--- Work request ---
Each entry below is to be transcribed exactly.

--- Records provided ---
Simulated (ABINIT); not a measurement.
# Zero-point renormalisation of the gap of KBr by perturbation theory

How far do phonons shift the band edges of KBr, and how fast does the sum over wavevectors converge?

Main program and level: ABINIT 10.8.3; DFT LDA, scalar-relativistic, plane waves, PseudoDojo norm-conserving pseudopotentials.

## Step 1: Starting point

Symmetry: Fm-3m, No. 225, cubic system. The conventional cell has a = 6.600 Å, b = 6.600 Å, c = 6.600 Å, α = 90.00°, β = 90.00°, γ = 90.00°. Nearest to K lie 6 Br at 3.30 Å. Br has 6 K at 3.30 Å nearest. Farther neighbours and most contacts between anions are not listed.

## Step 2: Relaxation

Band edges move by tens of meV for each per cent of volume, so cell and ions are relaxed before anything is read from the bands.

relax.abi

--- Solution ---
Simulated (ABINIT); not a measurement.
# Zero-point renormalisation of the gap of KBr by perturbation theory

How far do phonons shift the band edges of KBr, and how fast does the sum over wavevectors converge?

Main program and level: ABINIT 10.8.3; DFT LDA, scalar-relativistic, plane waves, PseudoDojo norm-conserving pseudopotentials.

## Step 1: Starting point

Symmetry: Fm-3m, No. 225, cubic system. The conventional cell has a = 6.600 Å, b = 6.600 Å, c = 6.600 Å, α = 90.00°, β = 90.00°, γ = 90.00°. Nearest to K lie 6 Br at 3.30 Å. Br has 6 K at 3.30 Å nearest. Farther neighbours and most contacts between anions are not listed.

## Step 2: Relaxation

Band edges move by tens of meV for each per cent of volume, so cell and ions are relaxed before anything is read from the bands.

relax.abi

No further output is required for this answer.